(RECORDS SHOWN begins)
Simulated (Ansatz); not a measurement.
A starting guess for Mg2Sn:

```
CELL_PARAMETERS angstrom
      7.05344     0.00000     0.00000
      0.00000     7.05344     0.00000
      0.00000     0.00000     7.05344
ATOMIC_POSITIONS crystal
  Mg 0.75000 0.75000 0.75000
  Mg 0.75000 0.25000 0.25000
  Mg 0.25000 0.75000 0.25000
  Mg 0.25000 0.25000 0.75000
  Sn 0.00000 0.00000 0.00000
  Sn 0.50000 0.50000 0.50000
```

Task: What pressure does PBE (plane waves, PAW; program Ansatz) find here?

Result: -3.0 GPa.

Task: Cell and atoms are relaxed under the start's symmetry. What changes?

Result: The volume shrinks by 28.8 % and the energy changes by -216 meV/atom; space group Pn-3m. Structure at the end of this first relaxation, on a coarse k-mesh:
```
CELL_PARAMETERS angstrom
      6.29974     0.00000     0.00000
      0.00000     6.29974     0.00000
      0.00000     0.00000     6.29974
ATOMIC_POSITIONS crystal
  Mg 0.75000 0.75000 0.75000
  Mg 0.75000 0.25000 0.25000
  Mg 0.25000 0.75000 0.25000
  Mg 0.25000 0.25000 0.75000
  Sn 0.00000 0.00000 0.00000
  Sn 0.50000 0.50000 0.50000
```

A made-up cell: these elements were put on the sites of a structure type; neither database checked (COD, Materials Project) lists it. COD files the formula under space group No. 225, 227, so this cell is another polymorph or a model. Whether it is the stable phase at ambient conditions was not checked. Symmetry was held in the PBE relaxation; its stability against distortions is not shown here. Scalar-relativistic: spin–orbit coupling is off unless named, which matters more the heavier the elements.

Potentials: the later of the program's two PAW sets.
(RECORDS SHOWN ends)

Output the first line of the entries above and every line after it, exactly as written, ending with the line that contains "A made-up cell: these".

Simulated (Ansatz); not a measurement.
A starting guess for Mg2Sn:

```
CELL_PARAMETERS angstrom
      7.05344     0.00000     0.00000
      0.00000     7.05344     0.00000
      0.00000     0.00000     7.05344
ATOMIC_POSITIONS crystal
  Mg 0.75000 0.75000 0.75000
  Mg 0.75000 0.25000 0.25000
  Mg 0.25000 0.75000 0.25000
  Mg 0.25000 0.25000 0.75000
  Sn 0.00000 0.00000 0.00000
  Sn 0.50000 0.50000 0.50000
```

Task: What pressure does PBE (plane waves, PAW; program Ansatz) find here?

Result: -3.0 GPa.

Task: Cell and atoms are relaxed under the start's symmetry. What changes?

Result: The volume shrinks by 28.8 % and the energy changes by -216 meV/atom; space group Pn-3m. Structure at the end of this first relaxation, on a coarse k-mesh:
```
CELL_PARAMETERS angstrom
      6.29974     0.00000     0.00000
      0.00000     6.29974     0.00000
      0.00000     0.00000     6.29974
ATOMIC_POSITIONS crystal
  Mg 0.75000 0.75000 0.75000
  Mg 0.75000 0.25000 0.25000
  Mg 0.25000 0.75000 0.25000
  Mg 0.25000 0.25000 0.75000
  Sn 0.00000 0.00000 0.00000
  Sn 0.50000 0.50000 0.50000
```

A made-up cell: these elements were put on the sites of a structure type; neither database checked (COD, Materials Project) lists it. COD files the formula under space group No. 225, 227, so this cell is another polymorph or a model. Whether it is the stable phase at ambient conditions was not checked. Symmetry was held in the PBE relaxation; its stability against distortions is not shown here. Scalar-relativistic: spin–orbit coupling is off unless named, which matters more the heavier the elements.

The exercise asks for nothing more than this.